* WORK ORDER: Give back the entire listing verbatim.

* DATA EXTRACTS:
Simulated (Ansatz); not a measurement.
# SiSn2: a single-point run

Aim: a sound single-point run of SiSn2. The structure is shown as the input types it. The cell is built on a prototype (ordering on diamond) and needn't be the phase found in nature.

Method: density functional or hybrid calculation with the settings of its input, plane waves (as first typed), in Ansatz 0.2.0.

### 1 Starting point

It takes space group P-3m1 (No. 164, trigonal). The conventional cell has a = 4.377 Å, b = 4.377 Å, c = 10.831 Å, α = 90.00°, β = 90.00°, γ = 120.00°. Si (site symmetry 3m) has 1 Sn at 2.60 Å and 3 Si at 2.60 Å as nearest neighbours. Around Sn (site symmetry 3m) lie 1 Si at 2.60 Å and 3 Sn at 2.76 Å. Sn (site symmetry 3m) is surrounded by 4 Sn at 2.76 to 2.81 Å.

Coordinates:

* SOLUTION:
Simulated (Ansatz); not a measurement.
# SiSn2: a single-point run

Aim: a sound single-point run of SiSn2. The structure is shown as the input types it. The cell is built on a prototype (ordering on diamond) and needn't be the phase found in nature.

Method: density functional or hybrid calculation with the settings of its input, plane waves (as first typed), in Ansatz 0.2.0.

### 1 Starting point

It takes space group P-3m1 (No. 164, trigonal). The conventional cell has a = 4.377 Å, b = 4.377 Å, c = 10.831 Å, α = 90.00°, β = 90.00°, γ = 120.00°. Si (site symmetry 3m) has 1 Sn at 2.60 Å and 3 Si at 2.60 Å as nearest neighbours. Around Sn (site symmetry 3m) lie 1 Si at 2.60 Å and 3 Sn at 2.76 Å. Sn (site symmetry 3m) is surrounded by 4 Sn at 2.76 to 2.81 Å.

Coordinates:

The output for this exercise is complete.